» WORK TASK
Each line of the material, from the first through the one containing "## TaC: stress against strain", is to be written out exactly.

» EXCERPTED DATA
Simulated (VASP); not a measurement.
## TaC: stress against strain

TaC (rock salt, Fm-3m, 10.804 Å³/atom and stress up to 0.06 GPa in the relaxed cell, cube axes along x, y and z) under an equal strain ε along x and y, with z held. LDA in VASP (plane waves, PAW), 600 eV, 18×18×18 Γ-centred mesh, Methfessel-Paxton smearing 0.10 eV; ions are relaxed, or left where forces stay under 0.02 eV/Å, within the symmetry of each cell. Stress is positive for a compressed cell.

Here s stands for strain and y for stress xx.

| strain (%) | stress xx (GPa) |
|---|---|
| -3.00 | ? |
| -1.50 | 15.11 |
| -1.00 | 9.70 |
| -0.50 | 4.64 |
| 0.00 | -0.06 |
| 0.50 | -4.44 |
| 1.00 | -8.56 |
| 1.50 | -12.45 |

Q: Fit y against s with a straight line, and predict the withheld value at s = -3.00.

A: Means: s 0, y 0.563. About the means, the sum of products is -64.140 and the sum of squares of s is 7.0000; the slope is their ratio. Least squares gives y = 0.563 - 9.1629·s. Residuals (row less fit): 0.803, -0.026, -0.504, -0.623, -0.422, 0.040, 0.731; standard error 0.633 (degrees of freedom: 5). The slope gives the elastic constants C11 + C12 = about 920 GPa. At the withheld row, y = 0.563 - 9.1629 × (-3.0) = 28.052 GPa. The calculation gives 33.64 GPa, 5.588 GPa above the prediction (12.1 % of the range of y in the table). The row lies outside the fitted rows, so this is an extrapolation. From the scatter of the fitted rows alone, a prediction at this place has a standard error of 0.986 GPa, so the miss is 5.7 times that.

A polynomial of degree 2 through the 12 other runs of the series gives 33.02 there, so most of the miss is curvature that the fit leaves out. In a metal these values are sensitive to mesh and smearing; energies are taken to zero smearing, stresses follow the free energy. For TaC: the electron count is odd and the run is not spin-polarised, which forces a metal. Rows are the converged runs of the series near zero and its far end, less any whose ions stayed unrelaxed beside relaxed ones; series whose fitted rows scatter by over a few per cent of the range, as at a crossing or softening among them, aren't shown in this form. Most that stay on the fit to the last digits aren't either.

» TASK RESULT
Simulated (VASP); not a measurement.
## TaC: stress against strain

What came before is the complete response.